** Opening DATASET RECORDS block **

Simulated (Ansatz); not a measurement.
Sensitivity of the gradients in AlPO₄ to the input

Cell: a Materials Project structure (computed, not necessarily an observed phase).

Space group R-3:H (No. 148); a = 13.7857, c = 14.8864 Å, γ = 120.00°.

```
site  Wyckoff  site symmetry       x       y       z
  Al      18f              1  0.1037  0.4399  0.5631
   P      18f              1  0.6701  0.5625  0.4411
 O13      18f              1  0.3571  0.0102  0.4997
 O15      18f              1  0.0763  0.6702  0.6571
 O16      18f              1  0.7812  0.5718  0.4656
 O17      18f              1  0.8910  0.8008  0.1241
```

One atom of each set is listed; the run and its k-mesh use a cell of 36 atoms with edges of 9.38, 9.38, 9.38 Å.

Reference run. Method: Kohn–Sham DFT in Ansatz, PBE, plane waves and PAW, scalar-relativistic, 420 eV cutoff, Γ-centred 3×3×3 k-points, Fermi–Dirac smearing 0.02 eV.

** Closing DATASET RECORDS block **

Each line from the top of the material above through the line containing "One atom of" must be output exactly, and no other line.

WRITTEN REPLY:
Simulated (Ansatz); not a measurement.
Sensitivity of the gradients in AlPO₄ to the input

Cell: a Materials Project structure (computed, not necessarily an observed phase).

Space group R-3:H (No. 148); a = 13.7857, c = 14.8864 Å, γ = 120.00°.

```
site  Wyckoff  site symmetry       x       y       z
  Al      18f              1  0.1037  0.4399  0.5631
   P      18f              1  0.6701  0.5625  0.4411
 O13      18f              1  0.3571  0.0102  0.4997
 O15      18f              1  0.0763  0.6702  0.6571
 O16      18f              1  0.7812  0.5718  0.4656
 O17      18f              1  0.8910  0.8008  0.1241
```

One atom of each set is listed; the run and its k-mesh use a cell of 36 atoms with edges of 9.38, 9.38, 9.38 Å.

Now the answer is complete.